_GIVEN DATA_.
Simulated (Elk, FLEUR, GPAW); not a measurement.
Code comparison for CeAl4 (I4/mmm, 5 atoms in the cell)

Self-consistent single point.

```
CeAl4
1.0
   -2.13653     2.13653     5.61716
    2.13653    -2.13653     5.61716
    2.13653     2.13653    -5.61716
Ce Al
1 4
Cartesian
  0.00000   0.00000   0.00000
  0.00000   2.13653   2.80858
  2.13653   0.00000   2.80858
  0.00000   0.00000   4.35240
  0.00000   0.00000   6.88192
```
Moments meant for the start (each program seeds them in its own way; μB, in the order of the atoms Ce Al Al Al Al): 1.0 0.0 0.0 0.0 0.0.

_REQUIRED ACTION_.
Please write out the entries exactly, keeping every line intact.

_EXERCISE RESPONSE_.
Simulated (Elk, FLEUR, GPAW); not a measurement.
Code comparison for CeAl4 (I4/mmm, 5 atoms in the cell)

Self-consistent single point.

```
CeAl4
1.0
   -2.13653     2.13653     5.61716
    2.13653    -2.13653     5.61716
    2.13653     2.13653    -5.61716
Ce Al
1 4
Cartesian
  0.00000   0.00000   0.00000
  0.00000   2.13653   2.80858
  2.13653   0.00000   2.80858
  0.00000   0.00000   4.35240
  0.00000   0.00000   6.88192
```
Moments meant for the start (each program seeds them in its own way; μB, in the order of the atoms Ce Al Al Al Al): 1.0 0.0 0.0 0.0 0.0.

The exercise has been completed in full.